* [DATA FOR REVIEW]
····················

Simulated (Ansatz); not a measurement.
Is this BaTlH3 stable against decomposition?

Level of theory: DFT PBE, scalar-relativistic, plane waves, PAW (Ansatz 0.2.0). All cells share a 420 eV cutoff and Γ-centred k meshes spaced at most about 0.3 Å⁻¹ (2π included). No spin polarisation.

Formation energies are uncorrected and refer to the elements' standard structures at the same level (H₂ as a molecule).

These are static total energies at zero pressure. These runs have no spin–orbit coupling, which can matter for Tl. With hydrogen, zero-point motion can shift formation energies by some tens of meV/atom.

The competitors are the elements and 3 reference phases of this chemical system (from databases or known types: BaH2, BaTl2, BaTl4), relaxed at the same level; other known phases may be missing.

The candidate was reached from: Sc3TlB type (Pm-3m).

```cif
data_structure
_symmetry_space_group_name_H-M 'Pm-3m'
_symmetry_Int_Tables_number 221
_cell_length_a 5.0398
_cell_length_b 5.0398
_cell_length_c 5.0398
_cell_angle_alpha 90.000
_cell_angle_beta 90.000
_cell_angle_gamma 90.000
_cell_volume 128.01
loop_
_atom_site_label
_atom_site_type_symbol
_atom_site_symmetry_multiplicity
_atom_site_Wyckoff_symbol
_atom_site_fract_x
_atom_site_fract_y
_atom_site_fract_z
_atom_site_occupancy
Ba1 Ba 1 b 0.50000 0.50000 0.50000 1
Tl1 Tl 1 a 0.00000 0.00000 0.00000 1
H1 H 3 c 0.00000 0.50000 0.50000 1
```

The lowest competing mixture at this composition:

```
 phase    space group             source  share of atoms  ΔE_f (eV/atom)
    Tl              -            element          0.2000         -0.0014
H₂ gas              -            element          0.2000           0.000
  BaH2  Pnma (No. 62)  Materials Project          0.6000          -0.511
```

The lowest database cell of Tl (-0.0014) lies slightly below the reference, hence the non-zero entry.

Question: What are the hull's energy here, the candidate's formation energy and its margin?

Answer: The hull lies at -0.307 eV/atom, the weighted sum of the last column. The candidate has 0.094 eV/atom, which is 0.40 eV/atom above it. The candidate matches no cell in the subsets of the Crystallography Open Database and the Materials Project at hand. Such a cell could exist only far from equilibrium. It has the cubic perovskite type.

····················

* [BRIEF] Each line from the start of the listing above through the line containing "Formation energies are" must be reproduced exactly. Leave out the rest.

* [WRITTEN REPLY]
Simulated (Ansatz); not a measurement.
Is this BaTlH3 stable against decomposition?

Level of theory: DFT PBE, scalar-relativistic, plane waves, PAW (Ansatz 0.2.0). All cells share a 420 eV cutoff and Γ-centred k meshes spaced at most about 0.3 Å⁻¹ (2π included). No spin polarisation.

Formation energies are uncorrected and refer to the elements' standard structures at the same level (H₂ as a molecule).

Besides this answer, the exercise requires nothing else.